■ Dataset entries
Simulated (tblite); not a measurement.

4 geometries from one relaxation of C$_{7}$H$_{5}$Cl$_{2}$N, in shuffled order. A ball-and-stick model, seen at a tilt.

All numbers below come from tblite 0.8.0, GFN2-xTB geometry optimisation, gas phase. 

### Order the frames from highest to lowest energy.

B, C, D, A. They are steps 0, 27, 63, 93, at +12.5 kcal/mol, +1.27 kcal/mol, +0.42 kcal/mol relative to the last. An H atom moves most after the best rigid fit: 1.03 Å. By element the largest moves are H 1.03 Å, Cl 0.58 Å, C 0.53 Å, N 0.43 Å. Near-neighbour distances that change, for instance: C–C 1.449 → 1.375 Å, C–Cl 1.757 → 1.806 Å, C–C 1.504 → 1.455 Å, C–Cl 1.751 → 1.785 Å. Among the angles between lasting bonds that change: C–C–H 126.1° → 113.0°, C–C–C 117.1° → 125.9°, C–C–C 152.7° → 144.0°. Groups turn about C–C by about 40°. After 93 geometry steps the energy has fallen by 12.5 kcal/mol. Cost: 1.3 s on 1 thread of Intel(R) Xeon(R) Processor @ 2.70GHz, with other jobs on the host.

■ Brief
Give back the records above, character for character.

■ Exercise answer
Simulated (tblite); not a measurement.

4 geometries from one relaxation of C$_{7}$H$_{5}$Cl$_{2}$N, in shuffled order. A ball-and-stick model, seen at a tilt.

All numbers below come from tblite 0.8.0, GFN2-xTB geometry optimisation, gas phase. 

### Order the frames from highest to lowest energy.

B, C, D, A. They are steps 0, 27, 63, 93, at +12.5 kcal/mol, +1.27 kcal/mol, +0.42 kcal/mol relative to the last. An H atom moves most after the best rigid fit: 1.03 Å. By element the largest moves are H 1.03 Å, Cl 0.58 Å, C 0.53 Å, N 0.43 Å. Near-neighbour distances that change, for instance: C–C 1.449 → 1.375 Å, C–Cl 1.757 → 1.806 Å, C–C 1.504 → 1.455 Å, C–Cl 1.751 → 1.785 Å. Among the angles between lasting bonds that change: C–C–H 126.1° → 113.0°, C–C–C 117.1° → 125.9°, C–C–C 152.7° → 144.0°. Groups turn about C–C by about 40°. After 93 geometry steps the energy has fallen by 12.5 kcal/mol. Cost: 1.3 s on 1 thread of Intel(R) Xeon(R) Processor @ 2.70GHz, with other jobs on the host.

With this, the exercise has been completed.